WORK ITEM
Would you copy the material below word for word, beginning with its first line and ending with the line that contains "Wanted: the infrared"?

----------

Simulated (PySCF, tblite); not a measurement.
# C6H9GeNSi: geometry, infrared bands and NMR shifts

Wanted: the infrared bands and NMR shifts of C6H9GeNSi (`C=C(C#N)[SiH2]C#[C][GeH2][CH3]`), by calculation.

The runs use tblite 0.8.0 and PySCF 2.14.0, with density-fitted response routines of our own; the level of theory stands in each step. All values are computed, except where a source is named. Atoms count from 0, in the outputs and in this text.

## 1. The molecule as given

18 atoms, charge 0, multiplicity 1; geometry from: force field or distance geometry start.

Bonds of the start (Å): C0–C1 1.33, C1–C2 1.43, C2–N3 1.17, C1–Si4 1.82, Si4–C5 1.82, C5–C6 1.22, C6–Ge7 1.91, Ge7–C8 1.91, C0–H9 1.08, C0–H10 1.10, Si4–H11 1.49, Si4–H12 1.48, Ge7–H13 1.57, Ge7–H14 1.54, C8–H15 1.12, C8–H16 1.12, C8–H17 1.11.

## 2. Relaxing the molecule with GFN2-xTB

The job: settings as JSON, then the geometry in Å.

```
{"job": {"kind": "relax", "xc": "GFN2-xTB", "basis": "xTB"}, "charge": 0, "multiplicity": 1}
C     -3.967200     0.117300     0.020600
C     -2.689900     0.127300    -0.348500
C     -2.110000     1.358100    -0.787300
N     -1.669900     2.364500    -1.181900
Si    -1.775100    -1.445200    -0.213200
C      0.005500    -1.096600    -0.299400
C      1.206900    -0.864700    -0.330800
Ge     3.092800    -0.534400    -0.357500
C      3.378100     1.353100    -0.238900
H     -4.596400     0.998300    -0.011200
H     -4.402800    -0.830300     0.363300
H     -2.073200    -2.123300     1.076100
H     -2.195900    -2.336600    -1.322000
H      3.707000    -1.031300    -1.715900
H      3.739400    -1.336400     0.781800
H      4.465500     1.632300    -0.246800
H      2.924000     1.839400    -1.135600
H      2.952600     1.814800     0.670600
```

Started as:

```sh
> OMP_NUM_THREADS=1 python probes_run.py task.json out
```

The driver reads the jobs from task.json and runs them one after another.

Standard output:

----------

TASK OUTPUT
Simulated (PySCF, tblite); not a measurement.
# C6H9GeNSi: geometry, infrared bands and NMR shifts

Wanted: the infrared bands and NMR shifts of C6H9GeNSi (`C=C(C#N)[SiH2]C#[C][GeH2][CH3]`), by calculation.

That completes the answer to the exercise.